Every entry that follows is to be duplicated exactly.

· · · · ·
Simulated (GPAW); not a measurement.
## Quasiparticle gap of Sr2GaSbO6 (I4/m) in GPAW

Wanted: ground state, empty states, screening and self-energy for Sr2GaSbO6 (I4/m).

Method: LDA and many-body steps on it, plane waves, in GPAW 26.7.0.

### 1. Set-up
· · · · ·

RESULT →
Simulated (GPAW); not a measurement.
## Quasiparticle gap of Sr2GaSbO6 (I4/m) in GPAW

Wanted: ground state, empty states, screening and self-energy for Sr2GaSbO6 (I4/m).

Method: LDA and many-body steps on it, plane waves, in GPAW 26.7.0.

### 1. Set-up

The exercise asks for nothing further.